* _BRIEF_
One part of the entries below is wanted: the lines from the one containing "Which level gives" through the one containing "metal | 0.0 |". Write those out exactly and nothing else.

* _DATA FOR REVIEW_
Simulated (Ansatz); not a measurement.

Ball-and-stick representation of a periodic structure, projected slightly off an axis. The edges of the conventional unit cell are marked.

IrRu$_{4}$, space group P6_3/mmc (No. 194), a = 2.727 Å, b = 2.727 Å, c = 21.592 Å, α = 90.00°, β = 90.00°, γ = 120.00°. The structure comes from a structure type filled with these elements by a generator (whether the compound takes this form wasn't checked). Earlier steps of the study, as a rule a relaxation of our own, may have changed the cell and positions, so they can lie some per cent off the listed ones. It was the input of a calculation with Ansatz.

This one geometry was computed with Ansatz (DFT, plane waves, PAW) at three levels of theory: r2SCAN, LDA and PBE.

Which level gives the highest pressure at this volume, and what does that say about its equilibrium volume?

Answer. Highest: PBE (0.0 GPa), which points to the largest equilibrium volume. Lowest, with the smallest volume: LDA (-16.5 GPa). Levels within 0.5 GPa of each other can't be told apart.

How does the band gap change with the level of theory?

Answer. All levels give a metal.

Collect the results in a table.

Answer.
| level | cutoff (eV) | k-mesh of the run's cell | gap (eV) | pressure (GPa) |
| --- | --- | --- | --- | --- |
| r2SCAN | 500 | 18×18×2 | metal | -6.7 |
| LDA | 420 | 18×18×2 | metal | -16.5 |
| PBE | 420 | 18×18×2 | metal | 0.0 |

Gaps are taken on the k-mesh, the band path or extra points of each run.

* _EXERCISE ANSWER_
Which level gives the highest pressure at this volume, and what does that say about its equilibrium volume?

Answer. Highest: PBE (0.0 GPa), which points to the largest equilibrium volume. Lowest, with the smallest volume: LDA (-16.5 GPa). Levels within 0.5 GPa of each other can't be told apart.

How does the band gap change with the level of theory?

Answer. All levels give a metal.

Collect the results in a table.

Answer.
| level | cutoff (eV) | k-mesh of the run's cell | gap (eV) | pressure (GPa) |
| --- | --- | --- | --- | --- |
| r2SCAN | 500 | 18×18×2 | metal | -6.7 |
| LDA | 420 | 18×18×2 | metal | -16.5 |
| PBE | 420 | 18×18×2 | metal | 0.0 |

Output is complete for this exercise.